Top of Data extract
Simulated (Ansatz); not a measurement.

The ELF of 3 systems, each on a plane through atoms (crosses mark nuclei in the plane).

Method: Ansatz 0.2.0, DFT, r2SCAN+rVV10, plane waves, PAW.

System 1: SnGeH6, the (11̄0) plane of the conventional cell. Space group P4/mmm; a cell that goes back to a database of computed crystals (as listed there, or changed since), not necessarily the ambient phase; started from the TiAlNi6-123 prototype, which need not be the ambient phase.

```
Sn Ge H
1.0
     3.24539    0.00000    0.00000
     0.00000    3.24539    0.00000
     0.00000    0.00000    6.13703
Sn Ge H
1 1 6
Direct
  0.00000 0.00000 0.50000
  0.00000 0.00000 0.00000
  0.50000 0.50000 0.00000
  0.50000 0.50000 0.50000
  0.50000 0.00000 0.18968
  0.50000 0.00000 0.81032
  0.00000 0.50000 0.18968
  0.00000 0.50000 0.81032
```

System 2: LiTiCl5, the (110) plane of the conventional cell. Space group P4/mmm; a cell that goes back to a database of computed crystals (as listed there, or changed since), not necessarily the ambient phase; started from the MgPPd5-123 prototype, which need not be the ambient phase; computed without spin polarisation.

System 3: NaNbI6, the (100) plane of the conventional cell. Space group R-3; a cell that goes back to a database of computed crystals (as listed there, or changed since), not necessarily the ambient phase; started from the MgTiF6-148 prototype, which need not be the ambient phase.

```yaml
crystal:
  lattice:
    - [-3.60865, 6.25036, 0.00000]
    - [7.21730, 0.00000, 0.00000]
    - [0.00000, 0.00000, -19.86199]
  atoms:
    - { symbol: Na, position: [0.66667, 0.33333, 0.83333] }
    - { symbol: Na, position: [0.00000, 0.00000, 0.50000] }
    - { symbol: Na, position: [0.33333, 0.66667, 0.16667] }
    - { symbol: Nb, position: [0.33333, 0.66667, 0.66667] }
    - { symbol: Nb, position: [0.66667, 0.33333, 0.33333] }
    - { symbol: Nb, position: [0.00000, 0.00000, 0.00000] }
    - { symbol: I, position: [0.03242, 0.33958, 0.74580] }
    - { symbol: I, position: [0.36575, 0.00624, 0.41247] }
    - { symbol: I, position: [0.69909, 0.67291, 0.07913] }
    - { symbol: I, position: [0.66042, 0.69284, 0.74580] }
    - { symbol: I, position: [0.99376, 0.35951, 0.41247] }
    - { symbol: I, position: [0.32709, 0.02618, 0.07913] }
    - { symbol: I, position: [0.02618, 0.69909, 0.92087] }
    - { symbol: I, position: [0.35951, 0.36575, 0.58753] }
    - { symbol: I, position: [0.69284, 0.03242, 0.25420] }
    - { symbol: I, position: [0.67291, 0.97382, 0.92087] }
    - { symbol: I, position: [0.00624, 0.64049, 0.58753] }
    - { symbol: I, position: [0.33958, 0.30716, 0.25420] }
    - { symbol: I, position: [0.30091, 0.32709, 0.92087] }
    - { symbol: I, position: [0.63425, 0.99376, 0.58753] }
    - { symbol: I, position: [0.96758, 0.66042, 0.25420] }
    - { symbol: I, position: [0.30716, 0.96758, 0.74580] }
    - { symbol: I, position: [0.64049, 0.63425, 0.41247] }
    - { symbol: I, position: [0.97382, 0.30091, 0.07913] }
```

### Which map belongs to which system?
Bottom of Data extract

# Assigned task
Beginning with the line that has "System 1: SnGeH6, the" and ending with the line that has "System 2: LiTiCl5, the", set down the lines above exactly and include no others.

# Result
System 1: SnGeH6, the (11̄0) plane of the conventional cell. Space group P4/mmm; a cell that goes back to a database of computed crystals (as listed there, or changed since), not necessarily the ambient phase; started from the TiAlNi6-123 prototype, which need not be the ambient phase.

```
Sn Ge H
1.0
     3.24539    0.00000    0.00000
     0.00000    3.24539    0.00000
     0.00000    0.00000    6.13703
Sn Ge H
1 1 6
Direct
  0.00000 0.00000 0.50000
  0.00000 0.00000 0.00000
  0.50000 0.50000 0.00000
  0.50000 0.50000 0.50000
  0.50000 0.00000 0.18968
  0.50000 0.00000 0.81032
  0.00000 0.50000 0.18968
  0.00000 0.50000 0.81032
```

System 2: LiTiCl5, the (110) plane of the conventional cell. Space group P4/mmm; a cell that goes back to a database of computed crystals (as listed there, or changed since), not necessarily the ambient phase; started from the MgPPd5-123 prototype, which need not be the ambient phase; computed without spin polarisation.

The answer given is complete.